INPUT DATA |
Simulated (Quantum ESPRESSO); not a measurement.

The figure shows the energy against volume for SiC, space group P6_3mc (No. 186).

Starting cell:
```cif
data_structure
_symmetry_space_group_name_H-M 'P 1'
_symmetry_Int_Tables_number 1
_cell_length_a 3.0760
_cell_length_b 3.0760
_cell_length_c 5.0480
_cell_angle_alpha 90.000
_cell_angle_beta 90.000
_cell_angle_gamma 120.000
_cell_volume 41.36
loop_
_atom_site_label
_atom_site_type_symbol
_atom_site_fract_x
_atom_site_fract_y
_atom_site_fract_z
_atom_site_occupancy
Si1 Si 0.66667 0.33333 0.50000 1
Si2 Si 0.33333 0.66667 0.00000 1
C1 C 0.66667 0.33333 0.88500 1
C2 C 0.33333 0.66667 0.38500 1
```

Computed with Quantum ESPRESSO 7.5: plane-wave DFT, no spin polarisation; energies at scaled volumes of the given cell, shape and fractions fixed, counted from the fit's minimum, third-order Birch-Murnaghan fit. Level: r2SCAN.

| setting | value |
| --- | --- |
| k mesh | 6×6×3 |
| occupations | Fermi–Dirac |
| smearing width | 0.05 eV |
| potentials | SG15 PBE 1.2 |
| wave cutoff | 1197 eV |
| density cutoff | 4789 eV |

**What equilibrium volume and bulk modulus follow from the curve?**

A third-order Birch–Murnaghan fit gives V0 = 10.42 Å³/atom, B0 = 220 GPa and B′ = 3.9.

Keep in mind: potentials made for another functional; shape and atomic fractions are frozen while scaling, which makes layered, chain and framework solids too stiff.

ASSIGNMENT | Please retype, with no changes, the lines that run from the first line of the entries to the line with "A third-order Birch–Murnaghan", both ends included.

REPLY |
Simulated (Quantum ESPRESSO); not a measurement.

The figure shows the energy against volume for SiC, space group P6_3mc (No. 186).

Starting cell:
```cif
data_structure
_symmetry_space_group_name_H-M 'P 1'
_symmetry_Int_Tables_number 1
_cell_length_a 3.0760
_cell_length_b 3.0760
_cell_length_c 5.0480
_cell_angle_alpha 90.000
_cell_angle_beta 90.000
_cell_angle_gamma 120.000
_cell_volume 41.36
loop_
_atom_site_label
_atom_site_type_symbol
_atom_site_fract_x
_atom_site_fract_y
_atom_site_fract_z
_atom_site_occupancy
Si1 Si 0.66667 0.33333 0.50000 1
Si2 Si 0.33333 0.66667 0.00000 1
C1 C 0.66667 0.33333 0.88500 1
C2 C 0.33333 0.66667 0.38500 1
```

Computed with Quantum ESPRESSO 7.5: plane-wave DFT, no spin polarisation; energies at scaled volumes of the given cell, shape and fractions fixed, counted from the fit's minimum, third-order Birch-Murnaghan fit. Level: r2SCAN.

| setting | value |
| --- | --- |
| k mesh | 6×6×3 |
| occupations | Fermi–Dirac |
| smearing width | 0.05 eV |
| potentials | SG15 PBE 1.2 |
| wave cutoff | 1197 eV |
| density cutoff | 4789 eV |

**What equilibrium volume and bulk modulus follow from the curve?**

A third-order Birch–Murnaghan fit gives V0 = 10.42 Å³/atom, B0 = 220 GPa and B′ = 3.9.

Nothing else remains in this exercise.